ACTIVITY: In the records below, find the line that contains "A starting guess" and the line that contains "Cell and atoms". Set down exactly those lines and every line between them, and nothing more.

DATASET EXTRACT:
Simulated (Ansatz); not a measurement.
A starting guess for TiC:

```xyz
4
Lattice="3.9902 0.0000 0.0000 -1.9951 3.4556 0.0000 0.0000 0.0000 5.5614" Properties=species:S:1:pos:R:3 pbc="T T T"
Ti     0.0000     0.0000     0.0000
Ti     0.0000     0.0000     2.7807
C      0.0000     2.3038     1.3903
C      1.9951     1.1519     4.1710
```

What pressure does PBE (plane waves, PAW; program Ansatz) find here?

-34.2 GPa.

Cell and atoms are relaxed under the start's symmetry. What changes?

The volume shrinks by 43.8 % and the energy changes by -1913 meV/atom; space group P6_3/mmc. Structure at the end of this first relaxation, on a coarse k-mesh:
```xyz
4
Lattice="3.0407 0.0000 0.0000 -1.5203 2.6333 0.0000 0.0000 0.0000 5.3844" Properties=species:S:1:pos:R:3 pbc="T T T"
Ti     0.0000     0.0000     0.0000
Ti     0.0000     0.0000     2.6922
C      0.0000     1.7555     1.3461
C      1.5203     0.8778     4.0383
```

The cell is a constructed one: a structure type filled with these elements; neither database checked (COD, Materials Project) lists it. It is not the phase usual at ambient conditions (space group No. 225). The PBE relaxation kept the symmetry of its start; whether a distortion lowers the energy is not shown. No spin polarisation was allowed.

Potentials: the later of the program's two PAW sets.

TASK RESPONSE:
A starting guess for TiC:

```xyz
4
Lattice="3.9902 0.0000 0.0000 -1.9951 3.4556 0.0000 0.0000 0.0000 5.5614" Properties=species:S:1:pos:R:3 pbc="T T T"
Ti     0.0000     0.0000     0.0000
Ti     0.0000     0.0000     2.7807
C      0.0000     2.3038     1.3903
C      1.9951     1.1519     4.1710
```

What pressure does PBE (plane waves, PAW; program Ansatz) find here?

-34.2 GPa.

Cell and atoms are relaxed under the start's symmetry. What changes?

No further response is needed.